Only one stretch of the records below should be repeated. It starts with the line containing "Main program and" and goes on through the line containing "### Step 1. The host crystal", exactly as written.

BEGIN Information given

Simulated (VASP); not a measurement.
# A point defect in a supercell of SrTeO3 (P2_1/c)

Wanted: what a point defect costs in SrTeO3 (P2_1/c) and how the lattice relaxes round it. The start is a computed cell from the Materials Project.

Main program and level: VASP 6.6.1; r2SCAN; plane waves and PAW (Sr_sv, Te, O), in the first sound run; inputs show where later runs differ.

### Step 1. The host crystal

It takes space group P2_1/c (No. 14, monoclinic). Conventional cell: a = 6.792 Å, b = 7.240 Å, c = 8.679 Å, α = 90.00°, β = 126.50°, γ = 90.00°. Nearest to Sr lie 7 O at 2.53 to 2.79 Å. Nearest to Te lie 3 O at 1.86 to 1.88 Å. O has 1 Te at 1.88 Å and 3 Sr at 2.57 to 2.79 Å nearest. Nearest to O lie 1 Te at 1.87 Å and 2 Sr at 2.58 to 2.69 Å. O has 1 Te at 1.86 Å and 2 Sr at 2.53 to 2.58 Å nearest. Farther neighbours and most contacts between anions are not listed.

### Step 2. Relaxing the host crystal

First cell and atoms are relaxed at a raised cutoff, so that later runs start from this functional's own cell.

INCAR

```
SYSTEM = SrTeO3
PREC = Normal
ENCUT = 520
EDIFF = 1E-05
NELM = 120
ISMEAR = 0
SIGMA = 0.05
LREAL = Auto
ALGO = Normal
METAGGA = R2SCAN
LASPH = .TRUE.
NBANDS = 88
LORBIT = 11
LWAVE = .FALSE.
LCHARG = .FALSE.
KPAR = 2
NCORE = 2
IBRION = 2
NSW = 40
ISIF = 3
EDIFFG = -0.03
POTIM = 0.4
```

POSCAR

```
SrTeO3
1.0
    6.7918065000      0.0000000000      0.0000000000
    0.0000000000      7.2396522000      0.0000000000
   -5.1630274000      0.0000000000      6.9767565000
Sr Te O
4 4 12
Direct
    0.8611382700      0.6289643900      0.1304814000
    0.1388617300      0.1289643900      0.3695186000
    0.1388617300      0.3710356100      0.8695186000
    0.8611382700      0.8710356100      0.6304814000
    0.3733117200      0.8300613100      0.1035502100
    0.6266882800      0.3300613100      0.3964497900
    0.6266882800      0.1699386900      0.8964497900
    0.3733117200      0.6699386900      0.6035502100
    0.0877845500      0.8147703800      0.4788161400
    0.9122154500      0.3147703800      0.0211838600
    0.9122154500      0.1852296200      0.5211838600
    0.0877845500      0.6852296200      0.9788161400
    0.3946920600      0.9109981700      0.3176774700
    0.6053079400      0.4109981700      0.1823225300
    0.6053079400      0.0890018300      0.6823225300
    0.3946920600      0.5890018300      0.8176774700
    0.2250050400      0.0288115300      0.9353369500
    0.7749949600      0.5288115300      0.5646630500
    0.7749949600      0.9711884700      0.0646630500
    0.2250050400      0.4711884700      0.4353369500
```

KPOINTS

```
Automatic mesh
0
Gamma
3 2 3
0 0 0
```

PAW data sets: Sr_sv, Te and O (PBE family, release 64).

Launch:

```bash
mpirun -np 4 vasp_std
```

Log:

END Information given

Reply.
Main program and level: VASP 6.6.1; r2SCAN; plane waves and PAW (Sr_sv, Te, O), in the first sound run; inputs show where later runs differ.

### Step 1. The host crystal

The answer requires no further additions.